Work order: Return the opening lines of the material, word for word. End with the line that contains "Alike in both".

- - - - - - -
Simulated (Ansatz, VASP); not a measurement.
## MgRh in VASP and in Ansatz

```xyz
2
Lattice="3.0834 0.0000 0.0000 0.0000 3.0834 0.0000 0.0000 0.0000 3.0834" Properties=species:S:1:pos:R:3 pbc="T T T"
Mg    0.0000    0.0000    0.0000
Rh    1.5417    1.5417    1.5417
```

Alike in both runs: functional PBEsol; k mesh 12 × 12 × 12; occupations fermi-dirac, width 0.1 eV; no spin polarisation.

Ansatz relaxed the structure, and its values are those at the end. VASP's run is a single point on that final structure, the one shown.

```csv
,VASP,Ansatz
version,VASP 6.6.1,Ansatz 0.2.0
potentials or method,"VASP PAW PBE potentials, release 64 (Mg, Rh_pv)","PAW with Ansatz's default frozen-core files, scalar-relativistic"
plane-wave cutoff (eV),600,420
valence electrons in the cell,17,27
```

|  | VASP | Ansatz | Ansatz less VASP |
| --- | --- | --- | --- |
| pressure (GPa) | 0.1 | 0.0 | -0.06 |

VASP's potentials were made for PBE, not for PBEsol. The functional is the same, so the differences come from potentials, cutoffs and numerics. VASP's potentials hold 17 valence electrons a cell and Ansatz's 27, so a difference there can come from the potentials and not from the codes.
- - - - - - -

Answer box:
Simulated (Ansatz, VASP); not a measurement.
## MgRh in VASP and in Ansatz

```xyz
2
Lattice="3.0834 0.0000 0.0000 0.0000 3.0834 0.0000 0.0000 0.0000 3.0834" Properties=species:S:1:pos:R:3 pbc="T T T"
Mg    0.0000    0.0000    0.0000
Rh    1.5417    1.5417    1.5417
```

Alike in both runs: functional PBEsol; k mesh 12 × 12 × 12; occupations fermi-dirac, width 0.1 eV; no spin polarisation.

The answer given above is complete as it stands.